Listed records:

***

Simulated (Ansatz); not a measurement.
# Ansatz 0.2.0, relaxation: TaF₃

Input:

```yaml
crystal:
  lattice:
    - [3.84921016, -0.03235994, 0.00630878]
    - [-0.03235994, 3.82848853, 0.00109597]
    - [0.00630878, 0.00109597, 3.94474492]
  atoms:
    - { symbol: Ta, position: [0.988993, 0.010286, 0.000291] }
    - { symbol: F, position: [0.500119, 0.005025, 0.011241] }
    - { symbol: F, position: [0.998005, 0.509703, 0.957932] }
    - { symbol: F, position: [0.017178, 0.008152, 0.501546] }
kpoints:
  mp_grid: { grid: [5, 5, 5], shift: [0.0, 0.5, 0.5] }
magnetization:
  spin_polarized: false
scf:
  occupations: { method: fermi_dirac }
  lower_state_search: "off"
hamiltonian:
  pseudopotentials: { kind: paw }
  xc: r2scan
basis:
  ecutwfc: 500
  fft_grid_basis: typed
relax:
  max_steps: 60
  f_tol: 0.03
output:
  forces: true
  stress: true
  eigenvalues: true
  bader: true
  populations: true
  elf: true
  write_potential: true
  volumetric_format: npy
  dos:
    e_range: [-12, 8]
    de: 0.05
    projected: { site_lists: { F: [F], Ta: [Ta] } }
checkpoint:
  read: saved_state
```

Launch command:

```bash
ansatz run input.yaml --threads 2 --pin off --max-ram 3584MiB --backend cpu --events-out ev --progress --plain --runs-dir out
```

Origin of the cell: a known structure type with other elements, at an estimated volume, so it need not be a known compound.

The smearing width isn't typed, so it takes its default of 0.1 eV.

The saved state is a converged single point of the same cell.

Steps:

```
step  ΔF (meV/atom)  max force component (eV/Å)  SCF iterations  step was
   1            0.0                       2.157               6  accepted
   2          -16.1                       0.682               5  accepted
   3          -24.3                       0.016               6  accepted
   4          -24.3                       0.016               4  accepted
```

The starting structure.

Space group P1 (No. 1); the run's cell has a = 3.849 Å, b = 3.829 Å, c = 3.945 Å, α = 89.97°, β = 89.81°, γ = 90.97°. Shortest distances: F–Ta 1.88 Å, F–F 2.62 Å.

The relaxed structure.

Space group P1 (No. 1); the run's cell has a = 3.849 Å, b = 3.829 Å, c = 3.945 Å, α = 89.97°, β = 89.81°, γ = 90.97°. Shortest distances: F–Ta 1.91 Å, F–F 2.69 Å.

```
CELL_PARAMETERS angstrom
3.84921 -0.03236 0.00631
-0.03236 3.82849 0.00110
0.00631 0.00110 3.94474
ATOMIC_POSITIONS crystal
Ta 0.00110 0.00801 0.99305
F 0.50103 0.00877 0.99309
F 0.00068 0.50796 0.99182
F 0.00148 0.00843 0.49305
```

***

Task item: Could you copy exactly the lines from the first line of the records above through the line containing "The relaxed structure.", both included, and nothing else?

Task result:
Simulated (Ansatz); not a measurement.
# Ansatz 0.2.0, relaxation: TaF₃

Input:

```yaml
crystal:
  lattice:
    - [3.84921016, -0.03235994, 0.00630878]
    - [-0.03235994, 3.82848853, 0.00109597]
    - [0.00630878, 0.00109597, 3.94474492]
  atoms:
    - { symbol: Ta, position: [0.988993, 0.010286, 0.000291] }
    - { symbol: F, position: [0.500119, 0.005025, 0.011241] }
    - { symbol: F, position: [0.998005, 0.509703, 0.957932] }
    - { symbol: F, position: [0.017178, 0.008152, 0.501546] }
kpoints:
  mp_grid: { grid: [5, 5, 5], shift: [0.0, 0.5, 0.5] }
magnetization:
  spin_polarized: false
scf:
  occupations: { method: fermi_dirac }
  lower_state_search: "off"
hamiltonian:
  pseudopotentials: { kind: paw }
  xc: r2scan
basis:
  ecutwfc: 500
  fft_grid_basis: typed
relax:
  max_steps: 60
  f_tol: 0.03
output:
  forces: true
  stress: true
  eigenvalues: true
  bader: true
  populations: true
  elf: true
  write_potential: true
  volumetric_format: npy
  dos:
    e_range: [-12, 8]
    de: 0.05
    projected: { site_lists: { F: [F], Ta: [Ta] } }
checkpoint:
  read: saved_state
```

Launch command:

```bash
ansatz run input.yaml --threads 2 --pin off --max-ram 3584MiB --backend cpu --events-out ev --progress --plain --runs-dir out
```

Origin of the cell: a known structure type with other elements, at an estimated volume, so it need not be a known compound.

The smearing width isn't typed, so it takes its default of 0.1 eV.

The saved state is a converged single point of the same cell.

Steps:

```
step  ΔF (meV/atom)  max force component (eV/Å)  SCF iterations  step was
   1            0.0                       2.157               6  accepted
   2          -16.1                       0.682               5  accepted
   3          -24.3                       0.016               6  accepted
   4          -24.3                       0.016               4  accepted
```

The starting structure.

Space group P1 (No. 1); the run's cell has a = 3.849 Å, b = 3.829 Å, c = 3.945 Å, α = 89.97°, β = 89.81°, γ = 90.97°. Shortest distances: F–Ta 1.88 Å, F–F 2.62 Å.

The relaxed structure.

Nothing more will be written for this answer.